• _Brief_: Reproduce the entries from their first line up to and including the line with "- Free energy: -22159.9522". Leave out everything after it.

• _Information provided_:
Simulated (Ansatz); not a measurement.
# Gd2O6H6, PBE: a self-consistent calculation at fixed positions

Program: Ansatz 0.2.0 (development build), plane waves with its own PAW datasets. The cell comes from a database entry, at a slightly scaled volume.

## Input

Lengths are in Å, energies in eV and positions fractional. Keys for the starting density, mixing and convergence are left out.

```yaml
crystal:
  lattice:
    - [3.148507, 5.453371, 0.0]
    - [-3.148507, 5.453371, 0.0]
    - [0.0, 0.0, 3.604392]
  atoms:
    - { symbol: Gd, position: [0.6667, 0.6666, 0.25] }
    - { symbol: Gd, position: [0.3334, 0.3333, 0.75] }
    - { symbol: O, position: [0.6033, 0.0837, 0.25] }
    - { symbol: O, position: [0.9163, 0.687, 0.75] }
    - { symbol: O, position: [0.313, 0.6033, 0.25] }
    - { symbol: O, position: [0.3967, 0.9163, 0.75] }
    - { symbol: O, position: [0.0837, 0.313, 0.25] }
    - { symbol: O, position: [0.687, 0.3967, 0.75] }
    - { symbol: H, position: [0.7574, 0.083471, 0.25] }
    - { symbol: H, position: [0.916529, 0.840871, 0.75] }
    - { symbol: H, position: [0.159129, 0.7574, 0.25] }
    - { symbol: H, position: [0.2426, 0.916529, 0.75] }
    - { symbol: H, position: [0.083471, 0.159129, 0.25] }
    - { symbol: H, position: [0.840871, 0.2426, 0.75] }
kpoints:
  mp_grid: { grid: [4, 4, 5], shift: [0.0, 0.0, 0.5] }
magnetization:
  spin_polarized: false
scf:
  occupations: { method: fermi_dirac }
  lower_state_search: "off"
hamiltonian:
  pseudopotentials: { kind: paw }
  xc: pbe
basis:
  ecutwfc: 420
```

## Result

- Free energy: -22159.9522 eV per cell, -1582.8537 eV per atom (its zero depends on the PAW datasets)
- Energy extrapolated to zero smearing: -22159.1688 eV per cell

• _Written solution_:
Simulated (Ansatz); not a measurement.
# Gd2O6H6, PBE: a self-consistent calculation at fixed positions

Program: Ansatz 0.2.0 (development build), plane waves with its own PAW datasets. The cell comes from a database entry, at a slightly scaled volume.

## Input

Lengths are in Å, energies in eV and positions fractional. Keys for the starting density, mixing and convergence are left out.

```yaml
crystal:
  lattice:
    - [3.148507, 5.453371, 0.0]
    - [-3.148507, 5.453371, 0.0]
    - [0.0, 0.0, 3.604392]
  atoms:
    - { symbol: Gd, position: [0.6667, 0.6666, 0.25] }
    - { symbol: Gd, position: [0.3334, 0.3333, 0.75] }
    - { symbol: O, position: [0.6033, 0.0837, 0.25] }
    - { symbol: O, position: [0.9163, 0.687, 0.75] }
    - { symbol: O, position: [0.313, 0.6033, 0.25] }
    - { symbol: O, position: [0.3967, 0.9163, 0.75] }
    - { symbol: O, position: [0.0837, 0.313, 0.25] }
    - { symbol: O, position: [0.687, 0.3967, 0.75] }
    - { symbol: H, position: [0.7574, 0.083471, 0.25] }
    - { symbol: H, position: [0.916529, 0.840871, 0.75] }
    - { symbol: H, position: [0.159129, 0.7574, 0.25] }
    - { symbol: H, position: [0.2426, 0.916529, 0.75] }
    - { symbol: H, position: [0.083471, 0.159129, 0.25] }
    - { symbol: H, position: [0.840871, 0.2426, 0.75] }
kpoints:
  mp_grid: { grid: [4, 4, 5], shift: [0.0, 0.0, 0.5] }
magnetization:
  spin_polarized: false
scf:
  occupations: { method: fermi_dirac }
  lower_state_search: "off"
hamiltonian:
  pseudopotentials: { kind: paw }
  xc: pbe
basis:
  ecutwfc: 420
```

## Result

- Free energy: -22159.9522 eV per cell, -1582.8537 eV per atom (its zero depends on the PAW datasets)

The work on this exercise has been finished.